[Start of Attachment]

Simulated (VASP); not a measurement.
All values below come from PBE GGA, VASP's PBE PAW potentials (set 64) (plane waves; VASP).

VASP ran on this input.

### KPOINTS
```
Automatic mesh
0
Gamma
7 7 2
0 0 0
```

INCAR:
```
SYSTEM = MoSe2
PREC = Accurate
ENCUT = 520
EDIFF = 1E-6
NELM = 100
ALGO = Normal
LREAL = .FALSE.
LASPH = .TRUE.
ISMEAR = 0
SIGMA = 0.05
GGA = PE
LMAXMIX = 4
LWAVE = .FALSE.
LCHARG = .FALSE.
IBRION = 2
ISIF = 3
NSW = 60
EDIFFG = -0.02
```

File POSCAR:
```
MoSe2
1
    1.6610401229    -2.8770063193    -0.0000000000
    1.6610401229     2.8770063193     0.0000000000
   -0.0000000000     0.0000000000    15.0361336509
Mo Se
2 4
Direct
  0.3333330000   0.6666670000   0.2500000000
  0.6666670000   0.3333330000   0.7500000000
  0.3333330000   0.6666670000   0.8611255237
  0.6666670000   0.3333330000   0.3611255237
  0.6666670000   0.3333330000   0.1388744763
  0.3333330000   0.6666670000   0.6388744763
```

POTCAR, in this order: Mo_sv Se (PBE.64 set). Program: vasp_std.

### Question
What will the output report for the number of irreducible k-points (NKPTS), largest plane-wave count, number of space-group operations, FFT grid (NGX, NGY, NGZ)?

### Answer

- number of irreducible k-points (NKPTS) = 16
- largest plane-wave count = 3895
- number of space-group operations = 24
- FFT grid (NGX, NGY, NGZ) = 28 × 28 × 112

[End of Attachment]

▶ _REQUIRED ACTION_
Using the entries above, output exactly the lines between the line holding "### KPOINTS" and the line holding "- number of space-group operations = 24", end lines included, and nothing more.

▶ _EXERCISE RESULT_
### KPOINTS
```
Automatic mesh
0
Gamma
7 7 2
0 0 0
```

INCAR:
```
SYSTEM = MoSe2
PREC = Accurate
ENCUT = 520
EDIFF = 1E-6
NELM = 100
ALGO = Normal
LREAL = .FALSE.
LASPH = .TRUE.
ISMEAR = 0
SIGMA = 0.05
GGA = PE
LMAXMIX = 4
LWAVE = .FALSE.
LCHARG = .FALSE.
IBRION = 2
ISIF = 3
NSW = 60
EDIFFG = -0.02
```

File POSCAR:
```
MoSe2
1
    1.6610401229    -2.8770063193    -0.0000000000
    1.6610401229     2.8770063193     0.0000000000
   -0.0000000000     0.0000000000    15.0361336509
Mo Se
2 4
Direct
  0.3333330000   0.6666670000   0.2500000000
  0.6666670000   0.3333330000   0.7500000000
  0.3333330000   0.6666670000   0.8611255237
  0.6666670000   0.3333330000   0.3611255237
  0.6666670000   0.3333330000   0.1388744763
  0.3333330000   0.6666670000   0.6388744763
```

POTCAR, in this order: Mo_sv Se (PBE.64 set). Program: vasp_std.

### Question
What will the output report for the number of irreducible k-points (NKPTS), largest plane-wave count, number of space-group operations, FFT grid (NGX, NGY, NGZ)?

### Answer

- number of irreducible k-points (NKPTS) = 16
- largest plane-wave count = 3895
- number of space-group operations = 24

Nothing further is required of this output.